## [Assignment]
Start at the line below containing "0.0660 | 0.136 |" and stop at the line containing "0.840 | 0.0913 |". Repeat every line of that stretch exactly, and nothing outside it.

::: Supplied data

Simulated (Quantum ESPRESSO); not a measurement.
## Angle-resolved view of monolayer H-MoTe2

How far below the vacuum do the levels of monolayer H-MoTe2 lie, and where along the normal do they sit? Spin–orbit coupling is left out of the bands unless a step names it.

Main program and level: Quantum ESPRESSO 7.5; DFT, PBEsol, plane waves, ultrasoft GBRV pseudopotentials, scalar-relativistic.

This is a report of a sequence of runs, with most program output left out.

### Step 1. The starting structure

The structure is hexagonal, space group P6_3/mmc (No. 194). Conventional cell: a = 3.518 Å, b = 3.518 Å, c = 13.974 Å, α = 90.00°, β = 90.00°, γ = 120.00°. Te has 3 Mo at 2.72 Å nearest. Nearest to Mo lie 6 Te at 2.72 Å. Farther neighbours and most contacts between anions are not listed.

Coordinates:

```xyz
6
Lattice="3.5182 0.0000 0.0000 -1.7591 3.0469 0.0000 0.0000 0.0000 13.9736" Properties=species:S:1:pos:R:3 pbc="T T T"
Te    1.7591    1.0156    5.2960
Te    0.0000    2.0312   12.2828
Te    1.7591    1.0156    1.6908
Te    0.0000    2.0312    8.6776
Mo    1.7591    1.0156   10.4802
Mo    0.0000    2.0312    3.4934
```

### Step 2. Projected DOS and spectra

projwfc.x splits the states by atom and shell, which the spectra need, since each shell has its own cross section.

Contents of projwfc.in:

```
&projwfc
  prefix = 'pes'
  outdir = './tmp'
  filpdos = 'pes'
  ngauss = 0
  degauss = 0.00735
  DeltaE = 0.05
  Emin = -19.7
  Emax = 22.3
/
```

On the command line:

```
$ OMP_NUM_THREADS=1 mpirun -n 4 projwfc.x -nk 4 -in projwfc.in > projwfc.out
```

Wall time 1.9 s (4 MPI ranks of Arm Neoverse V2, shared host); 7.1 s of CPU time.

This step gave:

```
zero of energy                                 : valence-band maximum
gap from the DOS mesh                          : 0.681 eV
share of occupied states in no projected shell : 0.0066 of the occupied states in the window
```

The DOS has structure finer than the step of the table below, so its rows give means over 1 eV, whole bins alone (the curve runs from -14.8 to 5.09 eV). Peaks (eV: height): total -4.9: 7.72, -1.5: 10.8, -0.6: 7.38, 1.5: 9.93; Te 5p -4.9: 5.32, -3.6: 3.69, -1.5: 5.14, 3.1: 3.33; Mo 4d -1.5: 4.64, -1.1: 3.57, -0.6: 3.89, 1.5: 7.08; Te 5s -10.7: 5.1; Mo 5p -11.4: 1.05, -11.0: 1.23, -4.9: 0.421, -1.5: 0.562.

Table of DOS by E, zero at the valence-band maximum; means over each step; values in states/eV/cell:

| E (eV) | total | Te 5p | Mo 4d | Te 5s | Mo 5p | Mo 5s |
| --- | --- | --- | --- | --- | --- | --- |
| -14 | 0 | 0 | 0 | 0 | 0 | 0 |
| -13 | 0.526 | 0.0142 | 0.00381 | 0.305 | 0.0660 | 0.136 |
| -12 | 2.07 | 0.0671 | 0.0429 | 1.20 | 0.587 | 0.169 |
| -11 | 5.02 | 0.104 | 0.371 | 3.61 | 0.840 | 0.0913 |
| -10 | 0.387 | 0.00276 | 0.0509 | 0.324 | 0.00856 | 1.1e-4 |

::::::

## [Worked solution]
| -13 | 0.526 | 0.0142 | 0.00381 | 0.305 | 0.0660 | 0.136 |
| -12 | 2.07 | 0.0671 | 0.0429 | 1.20 | 0.587 | 0.169 |
| -11 | 5.02 | 0.104 | 0.371 | 3.61 | 0.840 | 0.0913 |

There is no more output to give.